From the records below, output exactly the lines running from the line containing "H) ppm [GIAO KT3/pcSseg-2] |" through the line containing "[TDA CAM-B3LYP/def2-SVPD] |", and no others.

________
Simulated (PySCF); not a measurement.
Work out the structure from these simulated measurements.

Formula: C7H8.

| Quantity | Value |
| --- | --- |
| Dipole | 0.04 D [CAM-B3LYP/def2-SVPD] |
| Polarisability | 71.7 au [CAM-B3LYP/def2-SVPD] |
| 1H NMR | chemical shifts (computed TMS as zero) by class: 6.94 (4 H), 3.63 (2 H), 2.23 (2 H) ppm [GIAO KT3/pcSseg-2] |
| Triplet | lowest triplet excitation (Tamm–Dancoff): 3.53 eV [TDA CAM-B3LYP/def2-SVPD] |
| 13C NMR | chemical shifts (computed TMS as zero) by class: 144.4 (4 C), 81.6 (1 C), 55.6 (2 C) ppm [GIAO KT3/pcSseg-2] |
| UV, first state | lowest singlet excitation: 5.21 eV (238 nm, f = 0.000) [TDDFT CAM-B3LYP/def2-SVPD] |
________

— Written response —
| 1H NMR | chemical shifts (computed TMS as zero) by class: 6.94 (4 H), 3.63 (2 H), 2.23 (2 H) ppm [GIAO KT3/pcSseg-2] |
| Triplet | lowest triplet excitation (Tamm–Dancoff): 3.53 eV [TDA CAM-B3LYP/def2-SVPD] |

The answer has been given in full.